*Work instruction*. Starting at the top of the data and ending with the line that holds "A (110) superlattice", transcribe each line exactly; include both ends.

------------------------------------------------------------------------

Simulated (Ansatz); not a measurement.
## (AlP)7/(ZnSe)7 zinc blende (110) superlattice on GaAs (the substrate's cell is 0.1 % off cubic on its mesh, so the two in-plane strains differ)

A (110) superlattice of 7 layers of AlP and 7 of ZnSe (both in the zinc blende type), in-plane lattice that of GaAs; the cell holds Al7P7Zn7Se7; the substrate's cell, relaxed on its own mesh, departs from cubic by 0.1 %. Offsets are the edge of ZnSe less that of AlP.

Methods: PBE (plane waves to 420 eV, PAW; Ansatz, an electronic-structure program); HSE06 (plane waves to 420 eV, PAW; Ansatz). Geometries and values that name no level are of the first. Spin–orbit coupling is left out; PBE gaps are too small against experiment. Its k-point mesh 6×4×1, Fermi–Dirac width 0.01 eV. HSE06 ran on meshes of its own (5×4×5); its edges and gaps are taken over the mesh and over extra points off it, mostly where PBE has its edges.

------------------------------------------------------------------------

*Your solution*.
Simulated (Ansatz); not a measurement.
## (AlP)7/(ZnSe)7 zinc blende (110) superlattice on GaAs (the substrate's cell is 0.1 % off cubic on its mesh, so the two in-plane strains differ)

A (110) superlattice of 7 layers of AlP and 7 of ZnSe (both in the zinc blende type), in-plane lattice that of GaAs; the cell holds Al7P7Zn7Se7; the substrate's cell, relaxed on its own mesh, departs from cubic by 0.1 %. Offsets are the edge of ZnSe less that of AlP.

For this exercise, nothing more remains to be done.